[[ DATA FOR REVIEW, beginning ]]
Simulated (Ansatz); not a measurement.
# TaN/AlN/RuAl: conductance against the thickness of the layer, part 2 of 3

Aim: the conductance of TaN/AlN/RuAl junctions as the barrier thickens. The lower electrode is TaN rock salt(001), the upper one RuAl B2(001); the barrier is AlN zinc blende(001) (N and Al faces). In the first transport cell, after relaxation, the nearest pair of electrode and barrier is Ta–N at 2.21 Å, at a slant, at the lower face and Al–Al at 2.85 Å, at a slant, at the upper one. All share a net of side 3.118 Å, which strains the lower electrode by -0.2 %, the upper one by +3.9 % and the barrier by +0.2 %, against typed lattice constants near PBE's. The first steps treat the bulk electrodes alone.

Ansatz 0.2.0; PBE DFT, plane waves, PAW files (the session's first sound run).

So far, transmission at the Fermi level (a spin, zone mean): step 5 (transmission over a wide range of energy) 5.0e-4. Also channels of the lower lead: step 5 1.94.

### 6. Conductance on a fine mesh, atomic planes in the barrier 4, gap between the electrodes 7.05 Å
[[ DATA FOR REVIEW, end ]]

▶ [REQUIRED ACTION]: Word for word, return the entire listing above.

▶ [SOLUTION]:
Simulated (Ansatz); not a measurement.
# TaN/AlN/RuAl: conductance against the thickness of the layer, part 2 of 3

Aim: the conductance of TaN/AlN/RuAl junctions as the barrier thickens. The lower electrode is TaN rock salt(001), the upper one RuAl B2(001); the barrier is AlN zinc blende(001) (N and Al faces). In the first transport cell, after relaxation, the nearest pair of electrode and barrier is Ta–N at 2.21 Å, at a slant, at the lower face and Al–Al at 2.85 Å, at a slant, at the upper one. All share a net of side 3.118 Å, which strains the lower electrode by -0.2 %, the upper one by +3.9 % and the barrier by +0.2 %, against typed lattice constants near PBE's. The first steps treat the bulk electrodes alone.

Ansatz 0.2.0; PBE DFT, plane waves, PAW files (the session's first sound run).

So far, transmission at the Fermi level (a spin, zone mean): step 5 (transmission over a wide range of energy) 5.0e-4. Also channels of the lower lead: step 5 1.94.

### 6. Conductance on a fine mesh, atomic planes in the barrier 4, gap between the electrodes 7.05 Å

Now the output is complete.